▸ Data:
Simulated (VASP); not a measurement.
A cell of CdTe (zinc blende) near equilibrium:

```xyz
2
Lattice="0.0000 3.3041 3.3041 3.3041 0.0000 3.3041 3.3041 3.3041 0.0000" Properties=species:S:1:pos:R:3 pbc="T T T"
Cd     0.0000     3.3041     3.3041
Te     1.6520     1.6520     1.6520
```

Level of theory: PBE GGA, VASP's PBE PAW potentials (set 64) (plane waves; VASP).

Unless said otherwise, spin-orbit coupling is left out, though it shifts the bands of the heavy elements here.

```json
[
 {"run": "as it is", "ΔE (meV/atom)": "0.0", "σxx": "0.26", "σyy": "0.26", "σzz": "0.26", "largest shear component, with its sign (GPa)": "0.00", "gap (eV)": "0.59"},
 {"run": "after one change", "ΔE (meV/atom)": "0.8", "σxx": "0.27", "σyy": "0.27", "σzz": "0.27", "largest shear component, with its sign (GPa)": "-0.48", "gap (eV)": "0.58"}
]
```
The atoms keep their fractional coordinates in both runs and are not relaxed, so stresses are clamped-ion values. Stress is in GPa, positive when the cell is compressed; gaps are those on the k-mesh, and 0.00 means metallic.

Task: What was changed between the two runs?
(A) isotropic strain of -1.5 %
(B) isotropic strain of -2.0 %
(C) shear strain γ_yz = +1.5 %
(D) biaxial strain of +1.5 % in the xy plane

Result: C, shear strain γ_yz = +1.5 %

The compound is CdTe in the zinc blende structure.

▸ Work request: Reproduce word for word the material above, starting with the line that has "(A) isotropic strain of -1.5 %" and stopping after the line that has "Result: C, shear strain γ_yz = +1.5 %".

▸ Written reply:
(A) isotropic strain of -1.5 %
(B) isotropic strain of -2.0 %
(C) shear strain γ_yz = +1.5 %
(D) biaxial strain of +1.5 % in the xy plane

Result: C, shear strain γ_yz = +1.5 %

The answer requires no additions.